[Work request]: The lines wanted run from the first one below through the one with "Atom | Electrons |". Return them exactly.

--- Recorded data Enclosed Below ---

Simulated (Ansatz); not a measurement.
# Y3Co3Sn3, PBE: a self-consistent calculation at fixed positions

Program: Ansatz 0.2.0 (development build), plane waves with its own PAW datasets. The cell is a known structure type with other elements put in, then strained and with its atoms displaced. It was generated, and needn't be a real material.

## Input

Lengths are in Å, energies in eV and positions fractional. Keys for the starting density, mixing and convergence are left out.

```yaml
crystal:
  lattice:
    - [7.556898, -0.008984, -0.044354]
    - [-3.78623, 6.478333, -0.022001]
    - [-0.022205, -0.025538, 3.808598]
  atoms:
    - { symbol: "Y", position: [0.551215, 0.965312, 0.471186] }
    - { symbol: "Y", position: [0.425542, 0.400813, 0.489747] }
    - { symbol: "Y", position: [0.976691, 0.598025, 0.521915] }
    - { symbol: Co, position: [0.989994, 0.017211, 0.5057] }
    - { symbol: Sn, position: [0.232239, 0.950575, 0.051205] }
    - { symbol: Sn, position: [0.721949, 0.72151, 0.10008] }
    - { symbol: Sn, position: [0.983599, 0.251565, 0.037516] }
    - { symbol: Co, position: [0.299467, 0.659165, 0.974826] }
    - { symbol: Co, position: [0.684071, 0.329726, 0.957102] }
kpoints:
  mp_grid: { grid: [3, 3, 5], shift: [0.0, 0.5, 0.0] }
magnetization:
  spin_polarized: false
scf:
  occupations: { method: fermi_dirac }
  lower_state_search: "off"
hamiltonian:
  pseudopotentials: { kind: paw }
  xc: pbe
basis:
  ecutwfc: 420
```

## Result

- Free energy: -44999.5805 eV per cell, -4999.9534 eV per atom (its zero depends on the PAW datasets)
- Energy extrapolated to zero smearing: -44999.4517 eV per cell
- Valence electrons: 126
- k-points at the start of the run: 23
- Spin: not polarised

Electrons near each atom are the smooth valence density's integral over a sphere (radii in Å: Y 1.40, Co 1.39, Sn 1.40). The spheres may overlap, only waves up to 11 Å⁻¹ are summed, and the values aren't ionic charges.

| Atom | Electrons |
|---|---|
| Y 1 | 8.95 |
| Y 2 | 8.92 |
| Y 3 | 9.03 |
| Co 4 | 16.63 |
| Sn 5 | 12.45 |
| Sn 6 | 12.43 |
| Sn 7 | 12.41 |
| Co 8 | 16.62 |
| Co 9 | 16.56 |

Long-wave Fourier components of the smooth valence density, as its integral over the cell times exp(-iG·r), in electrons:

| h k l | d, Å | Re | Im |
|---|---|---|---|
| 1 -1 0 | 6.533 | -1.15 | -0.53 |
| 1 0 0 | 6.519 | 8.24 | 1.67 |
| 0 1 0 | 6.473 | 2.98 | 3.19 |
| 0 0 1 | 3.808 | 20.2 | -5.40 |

--- End of Enclosed Recorded data ---

[Written solution]:
Simulated (Ansatz); not a measurement.
# Y3Co3Sn3, PBE: a self-consistent calculation at fixed positions

Program: Ansatz 0.2.0 (development build), plane waves with its own PAW datasets. The cell is a known structure type with other elements put in, then strained and with its atoms displaced. It was generated, and needn't be a real material.

## Input

Lengths are in Å, energies in eV and positions fractional. Keys for the starting density, mixing and convergence are left out.

```yaml
crystal:
  lattice:
    - [7.556898, -0.008984, -0.044354]
    - [-3.78623, 6.478333, -0.022001]
    - [-0.022205, -0.025538, 3.808598]
  atoms:
    - { symbol: "Y", position: [0.551215, 0.965312, 0.471186] }
    - { symbol: "Y", position: [0.425542, 0.400813, 0.489747] }
    - { symbol: "Y", position: [0.976691, 0.598025, 0.521915] }
    - { symbol: Co, position: [0.989994, 0.017211, 0.5057] }
    - { symbol: Sn, position: [0.232239, 0.950575, 0.051205] }
    - { symbol: Sn, position: [0.721949, 0.72151, 0.10008] }
    - { symbol: Sn, position: [0.983599, 0.251565, 0.037516] }
    - { symbol: Co, position: [0.299467, 0.659165, 0.974826] }
    - { symbol: Co, position: [0.684071, 0.329726, 0.957102] }
kpoints:
  mp_grid: { grid: [3, 3, 5], shift: [0.0, 0.5, 0.0] }
magnetization:
  spin_polarized: false
scf:
  occupations: { method: fermi_dirac }
  lower_state_search: "off"
hamiltonian:
  pseudopotentials: { kind: paw }
  xc: pbe
basis:
  ecutwfc: 420
```

## Result

- Free energy: -44999.5805 eV per cell, -4999.9534 eV per atom (its zero depends on the PAW datasets)
- Energy extrapolated to zero smearing: -44999.4517 eV per cell
- Valence electrons: 126
- k-points at the start of the run: 23
- Spin: not polarised

Electrons near each atom are the smooth valence density's integral over a sphere (radii in Å: Y 1.40, Co 1.39, Sn 1.40). The spheres may overlap, only waves up to 11 Å⁻¹ are summed, and the values aren't ionic charges.

| Atom | Electrons |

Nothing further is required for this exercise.